Segment Start: Supplied entries
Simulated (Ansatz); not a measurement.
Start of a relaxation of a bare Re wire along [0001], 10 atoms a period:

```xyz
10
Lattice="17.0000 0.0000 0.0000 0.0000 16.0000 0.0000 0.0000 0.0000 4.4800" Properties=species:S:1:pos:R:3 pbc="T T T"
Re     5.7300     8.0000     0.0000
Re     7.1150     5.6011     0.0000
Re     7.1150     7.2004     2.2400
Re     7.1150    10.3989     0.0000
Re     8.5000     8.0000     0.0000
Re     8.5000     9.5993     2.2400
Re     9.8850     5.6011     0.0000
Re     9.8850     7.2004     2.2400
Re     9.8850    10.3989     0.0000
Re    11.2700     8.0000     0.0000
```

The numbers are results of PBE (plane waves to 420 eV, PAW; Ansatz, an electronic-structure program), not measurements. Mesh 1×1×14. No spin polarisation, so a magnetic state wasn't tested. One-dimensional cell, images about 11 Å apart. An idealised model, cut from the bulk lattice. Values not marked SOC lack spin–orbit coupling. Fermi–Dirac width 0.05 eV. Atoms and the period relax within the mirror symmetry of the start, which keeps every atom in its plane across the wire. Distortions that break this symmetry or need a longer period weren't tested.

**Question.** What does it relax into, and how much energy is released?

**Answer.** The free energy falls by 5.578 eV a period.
Segment End: Supplied entries

Work task: Print the material above verbatim, first line through the line containing "energy is released?", both included.

Task solution:
Simulated (Ansatz); not a measurement.
Start of a relaxation of a bare Re wire along [0001], 10 atoms a period:

```xyz
10
Lattice="17.0000 0.0000 0.0000 0.0000 16.0000 0.0000 0.0000 0.0000 4.4800" Properties=species:S:1:pos:R:3 pbc="T T T"
Re     5.7300     8.0000     0.0000
Re     7.1150     5.6011     0.0000
Re     7.1150     7.2004     2.2400
Re     7.1150    10.3989     0.0000
Re     8.5000     8.0000     0.0000
Re     8.5000     9.5993     2.2400
Re     9.8850     5.6011     0.0000
Re     9.8850     7.2004     2.2400
Re     9.8850    10.3989     0.0000
Re    11.2700     8.0000     0.0000
```

The numbers are results of PBE (plane waves to 420 eV, PAW; Ansatz, an electronic-structure program), not measurements. Mesh 1×1×14. No spin polarisation, so a magnetic state wasn't tested. One-dimensional cell, images about 11 Å apart. An idealised model, cut from the bulk lattice. Values not marked SOC lack spin–orbit coupling. Fermi–Dirac width 0.05 eV. Atoms and the period relax within the mirror symmetry of the start, which keeps every atom in its plane across the wire. Distortions that break this symmetry or need a longer period weren't tested.

**Question.** What does it relax into, and how much energy is released?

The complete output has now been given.